━━━━━ PROVIDED MATERIAL ━━━━━
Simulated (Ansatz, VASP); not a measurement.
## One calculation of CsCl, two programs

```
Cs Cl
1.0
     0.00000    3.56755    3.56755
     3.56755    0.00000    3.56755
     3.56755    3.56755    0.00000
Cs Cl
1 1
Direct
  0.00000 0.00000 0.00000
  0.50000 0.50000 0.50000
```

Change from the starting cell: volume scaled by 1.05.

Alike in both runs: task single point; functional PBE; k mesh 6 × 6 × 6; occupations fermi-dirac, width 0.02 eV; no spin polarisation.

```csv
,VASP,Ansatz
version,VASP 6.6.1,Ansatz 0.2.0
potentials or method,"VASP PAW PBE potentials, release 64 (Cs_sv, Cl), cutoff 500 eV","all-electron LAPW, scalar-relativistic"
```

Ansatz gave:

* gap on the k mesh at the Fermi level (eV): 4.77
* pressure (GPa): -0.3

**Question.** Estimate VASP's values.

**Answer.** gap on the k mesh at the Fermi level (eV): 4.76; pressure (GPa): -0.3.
━━━━━

### WORK ITEM
Reproduce the full set of records precisely.

### EXERCISE SOLUTION
Simulated (Ansatz, VASP); not a measurement.
## One calculation of CsCl, two programs

```
Cs Cl
1.0
     0.00000    3.56755    3.56755
     3.56755    0.00000    3.56755
     3.56755    3.56755    0.00000
Cs Cl
1 1
Direct
  0.00000 0.00000 0.00000
  0.50000 0.50000 0.50000
```

Change from the starting cell: volume scaled by 1.05.

Alike in both runs: task single point; functional PBE; k mesh 6 × 6 × 6; occupations fermi-dirac, width 0.02 eV; no spin polarisation.

```csv
,VASP,Ansatz
version,VASP 6.6.1,Ansatz 0.2.0
potentials or method,"VASP PAW PBE potentials, release 64 (Cs_sv, Cl), cutoff 500 eV","all-electron LAPW, scalar-relativistic"
```

Ansatz gave:

* gap on the k mesh at the Fermi level (eV): 4.77
* pressure (GPa): -0.3

**Question.** Estimate VASP's values.

**Answer.** gap on the k mesh at the Fermi level (eV): 4.76; pressure (GPa): -0.3.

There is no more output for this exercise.